**DATA LISTING:**
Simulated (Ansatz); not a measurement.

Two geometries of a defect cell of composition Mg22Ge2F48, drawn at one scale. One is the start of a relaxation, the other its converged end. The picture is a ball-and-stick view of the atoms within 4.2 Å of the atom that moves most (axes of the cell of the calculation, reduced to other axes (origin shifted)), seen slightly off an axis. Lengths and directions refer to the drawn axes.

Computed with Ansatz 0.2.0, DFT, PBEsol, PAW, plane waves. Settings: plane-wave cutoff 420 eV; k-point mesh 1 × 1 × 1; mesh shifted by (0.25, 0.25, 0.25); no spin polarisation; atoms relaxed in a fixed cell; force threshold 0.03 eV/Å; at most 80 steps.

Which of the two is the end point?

**BRIEF:** Type out the whole of the data again, exactly as shown.

**EXERCISE RESULT:**
Simulated (Ansatz); not a measurement.

Two geometries of a defect cell of composition Mg22Ge2F48, drawn at one scale. One is the start of a relaxation, the other its converged end. The picture is a ball-and-stick view of the atoms within 4.2 Å of the atom that moves most (axes of the cell of the calculation, reduced to other axes (origin shifted)), seen slightly off an axis. Lengths and directions refer to the drawn axes.

Computed with Ansatz 0.2.0, DFT, PBEsol, PAW, plane waves. Settings: plane-wave cutoff 420 eV; k-point mesh 1 × 1 × 1; mesh shifted by (0.25, 0.25, 0.25); no spin polarisation; atoms relaxed in a fixed cell; force threshold 0.03 eV/Å; at most 80 steps.

Which of the two is the end point?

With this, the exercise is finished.